# REQUIREMENT
Repeat the whole listing below, word for word.

───

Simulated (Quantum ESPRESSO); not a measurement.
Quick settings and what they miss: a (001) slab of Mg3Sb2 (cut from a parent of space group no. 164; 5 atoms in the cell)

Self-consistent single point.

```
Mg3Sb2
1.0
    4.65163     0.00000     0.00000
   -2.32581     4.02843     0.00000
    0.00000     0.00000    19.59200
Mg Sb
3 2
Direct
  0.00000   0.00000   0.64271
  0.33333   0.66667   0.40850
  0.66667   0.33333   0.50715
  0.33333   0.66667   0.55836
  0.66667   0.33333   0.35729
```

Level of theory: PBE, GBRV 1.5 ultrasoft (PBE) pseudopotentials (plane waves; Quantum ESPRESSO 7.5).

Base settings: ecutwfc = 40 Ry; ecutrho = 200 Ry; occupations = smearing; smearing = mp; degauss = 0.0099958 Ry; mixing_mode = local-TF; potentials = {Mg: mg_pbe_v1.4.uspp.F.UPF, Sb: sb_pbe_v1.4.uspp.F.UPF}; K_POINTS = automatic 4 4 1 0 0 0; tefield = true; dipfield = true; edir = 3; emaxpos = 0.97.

───

# EXERCISE RESULT
Simulated (Quantum ESPRESSO); not a measurement.
Quick settings and what they miss: a (001) slab of Mg3Sb2 (cut from a parent of space group no. 164; 5 atoms in the cell)

Self-consistent single point.

```
Mg3Sb2
1.0
    4.65163     0.00000     0.00000
   -2.32581     4.02843     0.00000
    0.00000     0.00000    19.59200
Mg Sb
3 2
Direct
  0.00000   0.00000   0.64271
  0.33333   0.66667   0.40850
  0.66667   0.33333   0.50715
  0.33333   0.66667   0.55836
  0.66667   0.33333   0.35729
```

Level of theory: PBE, GBRV 1.5 ultrasoft (PBE) pseudopotentials (plane waves; Quantum ESPRESSO 7.5).

Base settings: ecutwfc = 40 Ry; ecutrho = 200 Ry; occupations = smearing; smearing = mp; degauss = 0.0099958 Ry; mixing_mode = local-TF; potentials = {Mg: mg_pbe_v1.4.uspp.F.UPF, Sb: sb_pbe_v1.4.uspp.F.UPF}; K_POINTS = automatic 4 4 1 0 0 0; tefield = true; dipfield = true; edir = 3; emaxpos = 0.97.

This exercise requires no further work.